REQUIRED ACTION
Each line of the entries, from the first to the line containing "Describe what moved and what it gained.", is to be transcribed exactly as it stands; include no other lines.

AVAILABLE DATA
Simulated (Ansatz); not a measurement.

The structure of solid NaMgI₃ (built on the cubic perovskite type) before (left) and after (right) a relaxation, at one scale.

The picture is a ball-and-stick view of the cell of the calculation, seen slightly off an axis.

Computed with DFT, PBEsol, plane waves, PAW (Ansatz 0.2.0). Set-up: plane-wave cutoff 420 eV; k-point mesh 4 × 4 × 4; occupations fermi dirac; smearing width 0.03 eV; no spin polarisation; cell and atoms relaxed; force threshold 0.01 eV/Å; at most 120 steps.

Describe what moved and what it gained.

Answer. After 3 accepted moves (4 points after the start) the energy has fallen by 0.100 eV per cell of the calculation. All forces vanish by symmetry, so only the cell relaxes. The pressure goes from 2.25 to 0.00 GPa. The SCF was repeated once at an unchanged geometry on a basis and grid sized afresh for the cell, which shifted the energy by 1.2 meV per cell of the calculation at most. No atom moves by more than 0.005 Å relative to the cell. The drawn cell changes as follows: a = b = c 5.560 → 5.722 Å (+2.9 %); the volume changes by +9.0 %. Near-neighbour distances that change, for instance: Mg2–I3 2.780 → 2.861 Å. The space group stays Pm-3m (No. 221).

ANSWER SECTION
Simulated (Ansatz); not a measurement.

The structure of solid NaMgI₃ (built on the cubic perovskite type) before (left) and after (right) a relaxation, at one scale.

The picture is a ball-and-stick view of the cell of the calculation, seen slightly off an axis.

Computed with DFT, PBEsol, plane waves, PAW (Ansatz 0.2.0). Set-up: plane-wave cutoff 420 eV; k-point mesh 4 × 4 × 4; occupations fermi dirac; smearing width 0.03 eV; no spin polarisation; cell and atoms relaxed; force threshold 0.01 eV/Å; at most 120 steps.

Describe what moved and what it gained.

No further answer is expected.